- Data section
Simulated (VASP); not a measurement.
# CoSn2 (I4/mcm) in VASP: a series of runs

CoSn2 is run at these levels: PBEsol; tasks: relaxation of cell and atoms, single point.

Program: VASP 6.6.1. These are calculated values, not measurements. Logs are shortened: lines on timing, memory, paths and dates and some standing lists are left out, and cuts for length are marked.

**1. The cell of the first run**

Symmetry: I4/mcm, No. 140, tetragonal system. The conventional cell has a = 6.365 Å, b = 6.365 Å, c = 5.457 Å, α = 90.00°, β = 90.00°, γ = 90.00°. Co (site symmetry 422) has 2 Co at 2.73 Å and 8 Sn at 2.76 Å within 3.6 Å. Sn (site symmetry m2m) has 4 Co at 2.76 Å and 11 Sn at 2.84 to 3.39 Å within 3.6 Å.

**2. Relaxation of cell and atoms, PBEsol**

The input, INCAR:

- Work task
In the listing above, find the line containing "# CoSn2 (I4/mcm) in VASP: a series of runs" and the line containing "the first run**". Output them and every line between, exactly, and nothing else.

- Written reply
# CoSn2 (I4/mcm) in VASP: a series of runs

CoSn2 is run at these levels: PBEsol; tasks: relaxation of cell and atoms, single point.

Program: VASP 6.6.1. These are calculated values, not measurements. Logs are shortened: lines on timing, memory, paths and dates and some standing lists are left out, and cuts for length are marked.

**1. The cell of the first run**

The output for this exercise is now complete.